• _ASSIGNED TASK_
The complete listing that follows is to be set down again, exactly as it appears.

• _DATASET EXTRACT_
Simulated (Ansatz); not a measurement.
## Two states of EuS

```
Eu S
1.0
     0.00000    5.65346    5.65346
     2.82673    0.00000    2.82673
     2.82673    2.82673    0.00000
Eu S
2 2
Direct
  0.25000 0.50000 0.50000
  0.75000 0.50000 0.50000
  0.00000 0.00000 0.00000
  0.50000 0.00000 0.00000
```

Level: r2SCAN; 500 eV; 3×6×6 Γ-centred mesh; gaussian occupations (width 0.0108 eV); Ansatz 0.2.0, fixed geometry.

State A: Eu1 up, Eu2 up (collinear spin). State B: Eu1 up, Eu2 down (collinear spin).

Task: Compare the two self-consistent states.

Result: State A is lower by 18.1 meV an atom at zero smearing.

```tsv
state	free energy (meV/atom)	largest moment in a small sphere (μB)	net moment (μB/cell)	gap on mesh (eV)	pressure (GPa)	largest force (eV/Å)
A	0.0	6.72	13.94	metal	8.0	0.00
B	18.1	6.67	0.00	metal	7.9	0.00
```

• _TASK OUTPUT_
Simulated (Ansatz); not a measurement.
## Two states of EuS

```
Eu S
1.0
     0.00000    5.65346    5.65346
     2.82673    0.00000    2.82673
     2.82673    2.82673    0.00000
Eu S
2 2
Direct
  0.25000 0.50000 0.50000
  0.75000 0.50000 0.50000
  0.00000 0.00000 0.00000
  0.50000 0.00000 0.00000
```

Level: r2SCAN; 500 eV; 3×6×6 Γ-centred mesh; gaussian occupations (width 0.0108 eV); Ansatz 0.2.0, fixed geometry.

State A: Eu1 up, Eu2 up (collinear spin). State B: Eu1 up, Eu2 down (collinear spin).

Task: Compare the two self-consistent states.

Result: State A is lower by 18.1 meV an atom at zero smearing.

```tsv
state	free energy (meV/atom)	largest moment in a small sphere (μB)	net moment (μB/cell)	gap on mesh (eV)	pressure (GPa)	largest force (eV/Å)
A	0.0	6.72	13.94	metal	8.0	0.00
B	18.1	6.67	0.00	metal	7.9	0.00
```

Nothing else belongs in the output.